══ GIVEN DATA

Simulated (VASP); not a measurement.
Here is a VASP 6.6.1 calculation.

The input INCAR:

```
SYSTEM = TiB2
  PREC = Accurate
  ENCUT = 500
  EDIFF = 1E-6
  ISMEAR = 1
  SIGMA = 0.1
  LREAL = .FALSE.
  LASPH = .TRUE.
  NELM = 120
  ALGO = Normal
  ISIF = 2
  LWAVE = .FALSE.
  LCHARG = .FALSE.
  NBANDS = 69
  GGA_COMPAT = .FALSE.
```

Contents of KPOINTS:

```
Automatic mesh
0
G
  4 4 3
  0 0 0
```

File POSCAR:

════

**WORK REQUEST**
Retype the records above in full, exactly.

**WRITTEN ANSWER**
Simulated (VASP); not a measurement.
Here is a VASP 6.6.1 calculation.

The input INCAR:

```
SYSTEM = TiB2
  PREC = Accurate
  ENCUT = 500
  EDIFF = 1E-6
  ISMEAR = 1
  SIGMA = 0.1
  LREAL = .FALSE.
  LASPH = .TRUE.
  NELM = 120
  ALGO = Normal
  ISIF = 2
  LWAVE = .FALSE.
  LCHARG = .FALSE.
  NBANDS = 69
  GGA_COMPAT = .FALSE.
```

Contents of KPOINTS:

```
Automatic mesh
0
G
  4 4 3
  0 0 0
```

File POSCAR:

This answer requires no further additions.